*** Opening of EXTRACTED INFORMATION ***

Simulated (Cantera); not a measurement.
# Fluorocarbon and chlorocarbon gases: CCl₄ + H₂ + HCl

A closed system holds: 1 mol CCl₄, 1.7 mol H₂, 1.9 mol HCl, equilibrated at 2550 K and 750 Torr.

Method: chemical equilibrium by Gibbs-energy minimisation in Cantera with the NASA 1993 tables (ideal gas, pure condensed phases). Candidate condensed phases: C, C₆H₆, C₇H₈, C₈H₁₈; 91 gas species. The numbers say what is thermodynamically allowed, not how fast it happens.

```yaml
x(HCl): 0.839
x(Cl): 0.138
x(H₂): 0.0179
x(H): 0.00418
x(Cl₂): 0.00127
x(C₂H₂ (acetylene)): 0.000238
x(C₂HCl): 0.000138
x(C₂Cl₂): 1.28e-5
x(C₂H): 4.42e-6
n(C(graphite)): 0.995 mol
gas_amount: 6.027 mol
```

*** Close of EXTRACTED INFORMATION ***

▶ _REQUIREMENT_: The reply should consist solely of the lines of the data, exact, from the opening line through the line with "A closed system", inclusive.

▶ _EXPECTED ANSWER_:
Simulated (Cantera); not a measurement.
# Fluorocarbon and chlorocarbon gases: CCl₄ + H₂ + HCl

A closed system holds: 1 mol CCl₄, 1.7 mol H₂, 1.9 mol HCl, equilibrated at 2550 K and 750 Torr.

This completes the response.